WORK ORDER
Below are some records. Reproduce them exactly from their first line through the line with "- Spin: not polarised", inclusive.

[DATA FOR REVIEW Boundary: Start]
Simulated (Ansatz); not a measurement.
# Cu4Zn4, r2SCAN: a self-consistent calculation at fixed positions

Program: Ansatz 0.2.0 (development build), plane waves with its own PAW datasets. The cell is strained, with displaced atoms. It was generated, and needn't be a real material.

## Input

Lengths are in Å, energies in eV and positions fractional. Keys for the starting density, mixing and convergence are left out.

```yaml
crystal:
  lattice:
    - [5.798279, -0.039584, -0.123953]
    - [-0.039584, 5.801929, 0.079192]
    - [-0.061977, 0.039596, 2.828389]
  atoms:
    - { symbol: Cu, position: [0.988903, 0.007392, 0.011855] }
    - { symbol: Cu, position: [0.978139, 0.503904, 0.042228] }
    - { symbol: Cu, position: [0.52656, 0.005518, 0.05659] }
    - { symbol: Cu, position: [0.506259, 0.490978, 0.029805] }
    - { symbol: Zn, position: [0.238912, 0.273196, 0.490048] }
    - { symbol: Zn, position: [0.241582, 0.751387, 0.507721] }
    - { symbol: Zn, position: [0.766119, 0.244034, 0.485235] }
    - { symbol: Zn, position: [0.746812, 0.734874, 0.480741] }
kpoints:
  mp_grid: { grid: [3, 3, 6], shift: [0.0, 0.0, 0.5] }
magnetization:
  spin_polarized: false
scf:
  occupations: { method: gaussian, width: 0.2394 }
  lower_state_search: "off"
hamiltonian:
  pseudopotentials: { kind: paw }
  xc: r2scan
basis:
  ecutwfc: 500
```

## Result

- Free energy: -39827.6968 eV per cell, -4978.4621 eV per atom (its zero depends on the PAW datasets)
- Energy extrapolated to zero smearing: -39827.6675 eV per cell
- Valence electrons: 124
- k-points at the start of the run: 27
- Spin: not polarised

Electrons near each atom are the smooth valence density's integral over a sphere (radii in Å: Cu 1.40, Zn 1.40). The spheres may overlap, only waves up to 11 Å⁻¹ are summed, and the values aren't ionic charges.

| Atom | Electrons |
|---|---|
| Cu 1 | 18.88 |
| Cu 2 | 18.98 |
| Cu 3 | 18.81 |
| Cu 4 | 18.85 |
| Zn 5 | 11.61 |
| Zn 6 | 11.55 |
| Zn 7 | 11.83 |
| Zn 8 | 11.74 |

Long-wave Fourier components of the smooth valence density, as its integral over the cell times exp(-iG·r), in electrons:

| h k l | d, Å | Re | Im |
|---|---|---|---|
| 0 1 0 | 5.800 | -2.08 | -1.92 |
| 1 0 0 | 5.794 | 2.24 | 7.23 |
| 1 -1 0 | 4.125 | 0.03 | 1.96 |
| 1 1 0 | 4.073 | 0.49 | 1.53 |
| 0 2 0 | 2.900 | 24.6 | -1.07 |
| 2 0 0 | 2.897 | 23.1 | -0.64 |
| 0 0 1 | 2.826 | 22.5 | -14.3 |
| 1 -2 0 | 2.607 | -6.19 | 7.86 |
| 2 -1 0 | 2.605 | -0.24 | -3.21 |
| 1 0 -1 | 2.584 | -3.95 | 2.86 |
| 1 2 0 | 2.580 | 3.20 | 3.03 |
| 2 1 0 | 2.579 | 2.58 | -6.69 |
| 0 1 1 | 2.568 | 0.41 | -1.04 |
[DATA FOR REVIEW Boundary: End]

TASK ANSWER
Simulated (Ansatz); not a measurement.
# Cu4Zn4, r2SCAN: a self-consistent calculation at fixed positions

Program: Ansatz 0.2.0 (development build), plane waves with its own PAW datasets. The cell is strained, with displaced atoms. It was generated, and needn't be a real material.

## Input

Lengths are in Å, energies in eV and positions fractional. Keys for the starting density, mixing and convergence are left out.

```yaml
crystal:
  lattice:
    - [5.798279, -0.039584, -0.123953]
    - [-0.039584, 5.801929, 0.079192]
    - [-0.061977, 0.039596, 2.828389]
  atoms:
    - { symbol: Cu, position: [0.988903, 0.007392, 0.011855] }
    - { symbol: Cu, position: [0.978139, 0.503904, 0.042228] }
    - { symbol: Cu, position: [0.52656, 0.005518, 0.05659] }
    - { symbol: Cu, position: [0.506259, 0.490978, 0.029805] }
    - { symbol: Zn, position: [0.238912, 0.273196, 0.490048] }
    - { symbol: Zn, position: [0.241582, 0.751387, 0.507721] }
    - { symbol: Zn, position: [0.766119, 0.244034, 0.485235] }
    - { symbol: Zn, position: [0.746812, 0.734874, 0.480741] }
kpoints:
  mp_grid: { grid: [3, 3, 6], shift: [0.0, 0.0, 0.5] }
magnetization:
  spin_polarized: false
scf:
  occupations: { method: gaussian, width: 0.2394 }
  lower_state_search: "off"
hamiltonian:
  pseudopotentials: { kind: paw }
  xc: r2scan
basis:
  ecutwfc: 500
```

## Result

- Free energy: -39827.6968 eV per cell, -4978.4621 eV per atom (its zero depends on the PAW datasets)
- Energy extrapolated to zero smearing: -39827.6675 eV per cell
- Valence electrons: 124
- k-points at the start of the run: 27
- Spin: not polarised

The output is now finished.